Starting at the top of the listing below, copy each line exactly, stopping after the line that contains "Figure 1. The".

»»

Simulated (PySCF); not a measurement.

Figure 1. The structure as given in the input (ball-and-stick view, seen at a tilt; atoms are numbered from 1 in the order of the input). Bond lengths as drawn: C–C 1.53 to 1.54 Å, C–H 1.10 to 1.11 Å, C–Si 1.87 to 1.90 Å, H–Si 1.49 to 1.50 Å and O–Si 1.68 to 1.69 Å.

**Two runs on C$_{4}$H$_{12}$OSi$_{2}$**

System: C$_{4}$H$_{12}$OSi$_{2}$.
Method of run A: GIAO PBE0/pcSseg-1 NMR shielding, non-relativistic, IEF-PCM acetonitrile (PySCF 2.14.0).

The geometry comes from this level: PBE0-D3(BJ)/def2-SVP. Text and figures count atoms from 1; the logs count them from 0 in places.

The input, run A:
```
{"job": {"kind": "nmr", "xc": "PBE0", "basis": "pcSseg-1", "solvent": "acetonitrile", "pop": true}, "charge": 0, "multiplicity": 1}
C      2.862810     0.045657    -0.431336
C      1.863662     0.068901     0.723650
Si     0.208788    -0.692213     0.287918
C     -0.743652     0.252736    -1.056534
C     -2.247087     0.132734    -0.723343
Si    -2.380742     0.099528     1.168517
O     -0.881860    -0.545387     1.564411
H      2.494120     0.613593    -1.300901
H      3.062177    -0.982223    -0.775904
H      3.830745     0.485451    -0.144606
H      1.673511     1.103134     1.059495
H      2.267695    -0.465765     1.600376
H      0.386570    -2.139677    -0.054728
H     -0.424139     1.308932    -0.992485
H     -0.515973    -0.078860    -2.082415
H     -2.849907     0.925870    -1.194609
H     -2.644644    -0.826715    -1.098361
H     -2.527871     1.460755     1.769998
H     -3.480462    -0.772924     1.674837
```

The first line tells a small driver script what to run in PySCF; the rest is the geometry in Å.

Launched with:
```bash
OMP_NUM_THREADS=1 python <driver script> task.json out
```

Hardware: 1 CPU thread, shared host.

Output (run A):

««

• _Answer section_
Simulated (PySCF); not a measurement.

Figure 1. The structure as given in the input (ball-and-stick view, seen at a tilt; atoms are numbered from 1 in the order of the input). Bond lengths as drawn: C–C 1.53 to 1.54 Å, C–H 1.10 to 1.11 Å, C–Si 1.87 to 1.90 Å, H–Si 1.49 to 1.50 Å and O–Si 1.68 to 1.69 Å.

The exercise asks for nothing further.